- Action item:
Output exactly, with nothing added, the entries from the first line through the line with "correction | no |".

══════
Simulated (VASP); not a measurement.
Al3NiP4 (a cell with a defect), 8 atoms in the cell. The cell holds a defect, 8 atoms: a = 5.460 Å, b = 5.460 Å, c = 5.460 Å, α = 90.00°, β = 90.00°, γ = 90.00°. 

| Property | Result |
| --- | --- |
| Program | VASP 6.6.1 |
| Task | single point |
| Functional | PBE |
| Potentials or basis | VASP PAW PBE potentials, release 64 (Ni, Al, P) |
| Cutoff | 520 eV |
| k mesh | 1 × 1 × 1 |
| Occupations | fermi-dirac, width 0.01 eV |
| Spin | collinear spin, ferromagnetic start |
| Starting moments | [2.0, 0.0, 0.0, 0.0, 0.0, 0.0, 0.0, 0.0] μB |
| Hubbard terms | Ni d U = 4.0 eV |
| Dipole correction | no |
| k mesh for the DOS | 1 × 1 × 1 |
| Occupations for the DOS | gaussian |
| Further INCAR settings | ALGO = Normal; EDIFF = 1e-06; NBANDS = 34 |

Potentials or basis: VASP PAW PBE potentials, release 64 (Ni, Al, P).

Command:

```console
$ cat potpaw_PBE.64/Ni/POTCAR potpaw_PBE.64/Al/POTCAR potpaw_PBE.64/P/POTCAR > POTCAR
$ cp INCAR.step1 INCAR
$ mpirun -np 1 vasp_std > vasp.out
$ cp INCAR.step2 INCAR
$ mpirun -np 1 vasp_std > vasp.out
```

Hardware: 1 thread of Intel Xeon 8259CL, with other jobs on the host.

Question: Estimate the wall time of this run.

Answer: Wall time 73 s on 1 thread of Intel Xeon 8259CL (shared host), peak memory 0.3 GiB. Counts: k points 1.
══════

- Response area:
Simulated (VASP); not a measurement.
Al3NiP4 (a cell with a defect), 8 atoms in the cell. The cell holds a defect, 8 atoms: a = 5.460 Å, b = 5.460 Å, c = 5.460 Å, α = 90.00°, β = 90.00°, γ = 90.00°. 

| Property | Result |
| --- | --- |
| Program | VASP 6.6.1 |
| Task | single point |
| Functional | PBE |
| Potentials or basis | VASP PAW PBE potentials, release 64 (Ni, Al, P) |
| Cutoff | 520 eV |
| k mesh | 1 × 1 × 1 |
| Occupations | fermi-dirac, width 0.01 eV |
| Spin | collinear spin, ferromagnetic start |
| Starting moments | [2.0, 0.0, 0.0, 0.0, 0.0, 0.0, 0.0, 0.0] μB |
| Hubbard terms | Ni d U = 4.0 eV |
| Dipole correction | no |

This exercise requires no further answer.